-- WORK ITEM --
Keep to one stretch of the data below, the lines from the one with "Figure 1. Left, the" up to and including the one with "System: Rg, configuration [Rn] 5f14 6d10 7s1.", and return that stretch exactly.

*** Begin section ***

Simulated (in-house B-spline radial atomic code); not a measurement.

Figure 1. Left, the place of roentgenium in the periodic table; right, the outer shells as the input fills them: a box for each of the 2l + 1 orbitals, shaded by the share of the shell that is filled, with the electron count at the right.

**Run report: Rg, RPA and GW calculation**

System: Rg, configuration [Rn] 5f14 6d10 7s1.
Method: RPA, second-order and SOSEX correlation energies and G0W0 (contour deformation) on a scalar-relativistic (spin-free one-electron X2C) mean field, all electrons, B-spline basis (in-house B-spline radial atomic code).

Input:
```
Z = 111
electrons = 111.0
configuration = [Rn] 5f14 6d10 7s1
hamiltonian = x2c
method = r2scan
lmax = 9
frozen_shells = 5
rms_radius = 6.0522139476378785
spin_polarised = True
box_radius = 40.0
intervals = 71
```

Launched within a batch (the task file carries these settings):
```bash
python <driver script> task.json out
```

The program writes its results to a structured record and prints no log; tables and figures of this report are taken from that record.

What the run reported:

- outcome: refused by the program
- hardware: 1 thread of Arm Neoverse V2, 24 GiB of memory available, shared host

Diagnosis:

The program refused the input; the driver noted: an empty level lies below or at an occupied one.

*** End section ***

-- ANSWER BOX --
Figure 1. Left, the place of roentgenium in the periodic table; right, the outer shells as the input fills them: a box for each of the 2l + 1 orbitals, shaded by the share of the shell that is filled, with the electron count at the right.

**Run report: Rg, RPA and GW calculation**

System: Rg, configuration [Rn] 5f14 6d10 7s1.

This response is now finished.